DATASET EXCERPTS -
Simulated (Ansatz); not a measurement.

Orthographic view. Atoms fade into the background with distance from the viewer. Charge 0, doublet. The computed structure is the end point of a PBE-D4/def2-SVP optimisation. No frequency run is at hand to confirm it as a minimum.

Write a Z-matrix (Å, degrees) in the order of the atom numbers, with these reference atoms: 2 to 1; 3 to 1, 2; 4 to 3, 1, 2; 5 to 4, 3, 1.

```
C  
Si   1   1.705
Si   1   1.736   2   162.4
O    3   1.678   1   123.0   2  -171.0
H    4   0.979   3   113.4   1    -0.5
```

ASSIGNED TASK - The required output is the exact run of lines from the beginning of the listing above to the line that contains "Orthographic view. Atoms", inclusive of both.

EXERCISE RESULT -
Simulated (Ansatz); not a measurement.

Orthographic view. Atoms fade into the background with distance from the viewer. Charge 0, doublet. The computed structure is the end point of a PBE-D4/def2-SVP optimisation. No frequency run is at hand to confirm it as a minimum.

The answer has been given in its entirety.